■ ■ ■ ■ ■
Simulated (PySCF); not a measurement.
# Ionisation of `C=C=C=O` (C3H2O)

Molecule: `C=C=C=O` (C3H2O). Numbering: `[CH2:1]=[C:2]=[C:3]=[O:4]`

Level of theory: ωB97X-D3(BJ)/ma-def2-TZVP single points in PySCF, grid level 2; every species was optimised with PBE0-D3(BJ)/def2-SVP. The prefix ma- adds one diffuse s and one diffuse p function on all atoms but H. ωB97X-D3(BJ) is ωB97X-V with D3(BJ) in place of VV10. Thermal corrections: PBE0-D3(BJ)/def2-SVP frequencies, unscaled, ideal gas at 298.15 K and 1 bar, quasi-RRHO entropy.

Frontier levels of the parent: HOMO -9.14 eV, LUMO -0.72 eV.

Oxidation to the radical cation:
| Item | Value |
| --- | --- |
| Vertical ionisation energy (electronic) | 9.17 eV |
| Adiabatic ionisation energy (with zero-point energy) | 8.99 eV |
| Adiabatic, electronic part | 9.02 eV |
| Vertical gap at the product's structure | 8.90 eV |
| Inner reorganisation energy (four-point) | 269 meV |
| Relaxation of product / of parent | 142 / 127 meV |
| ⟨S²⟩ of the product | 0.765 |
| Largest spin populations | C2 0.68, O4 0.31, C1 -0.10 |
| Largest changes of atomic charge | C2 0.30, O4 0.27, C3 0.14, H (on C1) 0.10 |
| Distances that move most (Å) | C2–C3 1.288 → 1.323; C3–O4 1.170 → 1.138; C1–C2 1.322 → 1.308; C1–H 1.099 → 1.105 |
■ ■ ■ ■ ■

# WORK REQUEST
Every line of the material above is to be copied exactly.

# WRITTEN RESPONSE
Simulated (PySCF); not a measurement.
# Ionisation of `C=C=C=O` (C3H2O)

Molecule: `C=C=C=O` (C3H2O). Numbering: `[CH2:1]=[C:2]=[C:3]=[O:4]`

Level of theory: ωB97X-D3(BJ)/ma-def2-TZVP single points in PySCF, grid level 2; every species was optimised with PBE0-D3(BJ)/def2-SVP. The prefix ma- adds one diffuse s and one diffuse p function on all atoms but H. ωB97X-D3(BJ) is ωB97X-V with D3(BJ) in place of VV10. Thermal corrections: PBE0-D3(BJ)/def2-SVP frequencies, unscaled, ideal gas at 298.15 K and 1 bar, quasi-RRHO entropy.

Frontier levels of the parent: HOMO -9.14 eV, LUMO -0.72 eV.

Oxidation to the radical cation:
| Item | Value |
| --- | --- |
| Vertical ionisation energy (electronic) | 9.17 eV |
| Adiabatic ionisation energy (with zero-point energy) | 8.99 eV |
| Adiabatic, electronic part | 9.02 eV |
| Vertical gap at the product's structure | 8.90 eV |
| Inner reorganisation energy (four-point) | 269 meV |
| Relaxation of product / of parent | 142 / 127 meV |
| ⟨S²⟩ of the product | 0.765 |
| Largest spin populations | C2 0.68, O4 0.31, C1 -0.10 |
| Largest changes of atomic charge | C2 0.30, O4 0.27, C3 0.14, H (on C1) 0.10 |
| Distances that move most (Å) | C2–C3 1.288 → 1.323; C3–O4 1.170 → 1.138; C1–C2 1.322 → 1.308; C1–H 1.099 → 1.105 |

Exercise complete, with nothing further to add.